### Entries supplied
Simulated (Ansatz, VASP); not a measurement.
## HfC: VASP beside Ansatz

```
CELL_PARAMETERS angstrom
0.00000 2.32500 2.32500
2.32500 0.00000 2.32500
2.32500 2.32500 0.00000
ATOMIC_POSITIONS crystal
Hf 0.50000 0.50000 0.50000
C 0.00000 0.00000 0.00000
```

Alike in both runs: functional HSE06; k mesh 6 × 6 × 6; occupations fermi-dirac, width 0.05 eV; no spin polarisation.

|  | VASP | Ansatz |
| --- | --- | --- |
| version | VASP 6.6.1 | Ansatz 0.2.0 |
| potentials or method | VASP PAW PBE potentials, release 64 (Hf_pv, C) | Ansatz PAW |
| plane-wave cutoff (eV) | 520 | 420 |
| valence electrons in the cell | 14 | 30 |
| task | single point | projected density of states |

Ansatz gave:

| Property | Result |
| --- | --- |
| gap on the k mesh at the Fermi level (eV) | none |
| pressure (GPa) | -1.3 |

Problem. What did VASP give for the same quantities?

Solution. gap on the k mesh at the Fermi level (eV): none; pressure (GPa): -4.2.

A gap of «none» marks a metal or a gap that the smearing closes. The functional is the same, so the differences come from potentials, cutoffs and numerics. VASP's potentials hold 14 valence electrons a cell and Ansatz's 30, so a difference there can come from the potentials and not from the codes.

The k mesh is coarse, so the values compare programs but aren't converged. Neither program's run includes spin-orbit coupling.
######

• Activity
Copy range, inclusive: the line holding "of states |" to the line holding "from the codes.". Reproduce exactly those lines of the records above and no others.

• Task response
| task | single point | projected density of states |

Ansatz gave:

| Property | Result |
| --- | --- |
| gap on the k mesh at the Fermi level (eV) | none |
| pressure (GPa) | -1.3 |

Problem. What did VASP give for the same quantities?

Solution. gap on the k mesh at the Fermi level (eV): none; pressure (GPa): -4.2.

A gap of «none» marks a metal or a gap that the smearing closes. The functional is the same, so the differences come from potentials, cutoffs and numerics. VASP's potentials hold 14 valence electrons a cell and Ansatz's 30, so a difference there can come from the potentials and not from the codes.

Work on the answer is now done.